Task item:
Exact copies of all records below are needed.

=====

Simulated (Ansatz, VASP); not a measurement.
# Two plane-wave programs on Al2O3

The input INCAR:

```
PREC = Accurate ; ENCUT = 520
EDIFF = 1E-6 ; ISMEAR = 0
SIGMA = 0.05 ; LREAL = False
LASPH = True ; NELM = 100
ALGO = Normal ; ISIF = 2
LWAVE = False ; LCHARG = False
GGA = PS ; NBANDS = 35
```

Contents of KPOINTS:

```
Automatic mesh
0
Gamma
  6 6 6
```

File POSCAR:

=====

Answer section:
Simulated (Ansatz, VASP); not a measurement.
# Two plane-wave programs on Al2O3

The input INCAR:

```
PREC = Accurate ; ENCUT = 520
EDIFF = 1E-6 ; ISMEAR = 0
SIGMA = 0.05 ; LREAL = False
LASPH = True ; NELM = 100
ALGO = Normal ; ISIF = 2
LWAVE = False ; LCHARG = False
GGA = PS ; NBANDS = 35
```

Contents of KPOINTS:

```
Automatic mesh
0
Gamma
  6 6 6
```

File POSCAR:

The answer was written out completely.